### [Work request]
Repeat exactly, and only, the lines of the entries below from the one with "Inputs (values chosen" through the one with "Conduction band: parabolic.", both ends included.

### [Exercise data]
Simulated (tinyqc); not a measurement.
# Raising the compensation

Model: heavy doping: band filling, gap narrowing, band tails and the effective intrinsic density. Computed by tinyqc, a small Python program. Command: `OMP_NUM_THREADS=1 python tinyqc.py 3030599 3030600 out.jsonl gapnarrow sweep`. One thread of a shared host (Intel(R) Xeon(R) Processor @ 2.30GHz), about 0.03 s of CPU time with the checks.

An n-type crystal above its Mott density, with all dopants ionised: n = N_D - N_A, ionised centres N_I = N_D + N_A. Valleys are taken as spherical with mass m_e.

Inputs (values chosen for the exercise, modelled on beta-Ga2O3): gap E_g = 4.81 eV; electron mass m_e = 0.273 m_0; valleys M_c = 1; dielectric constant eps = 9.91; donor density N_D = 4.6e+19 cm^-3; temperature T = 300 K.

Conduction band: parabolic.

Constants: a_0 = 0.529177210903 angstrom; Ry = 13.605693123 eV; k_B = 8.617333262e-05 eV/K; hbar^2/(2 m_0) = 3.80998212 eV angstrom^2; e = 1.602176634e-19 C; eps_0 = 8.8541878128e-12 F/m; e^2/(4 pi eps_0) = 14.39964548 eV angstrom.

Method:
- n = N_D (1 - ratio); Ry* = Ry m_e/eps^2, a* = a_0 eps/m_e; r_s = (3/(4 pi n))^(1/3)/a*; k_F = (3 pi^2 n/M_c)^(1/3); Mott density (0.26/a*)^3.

### [Task output]
Inputs (values chosen for the exercise, modelled on beta-Ga2O3): gap E_g = 4.81 eV; electron mass m_e = 0.273 m_0; valleys M_c = 1; dielectric constant eps = 9.91; donor density N_D = 4.6e+19 cm^-3; temperature T = 300 K.

Conduction band: parabolic.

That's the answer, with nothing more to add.